- Work item:
When you reach the entries, transcribe each one exactly.

'''

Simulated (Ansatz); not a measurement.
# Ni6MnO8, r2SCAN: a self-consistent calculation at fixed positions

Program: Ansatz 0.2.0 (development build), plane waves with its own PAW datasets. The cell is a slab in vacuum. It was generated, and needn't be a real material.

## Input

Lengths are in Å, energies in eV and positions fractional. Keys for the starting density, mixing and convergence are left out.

'''

- Answer section:
Simulated (Ansatz); not a measurement.
# Ni6MnO8, r2SCAN: a self-consistent calculation at fixed positions

Program: Ansatz 0.2.0 (development build), plane waves with its own PAW datasets. The cell is a slab in vacuum. It was generated, and needn't be a real material.

## Input

Lengths are in Å, energies in eV and positions fractional. Keys for the starting density, mixing and convergence are left out.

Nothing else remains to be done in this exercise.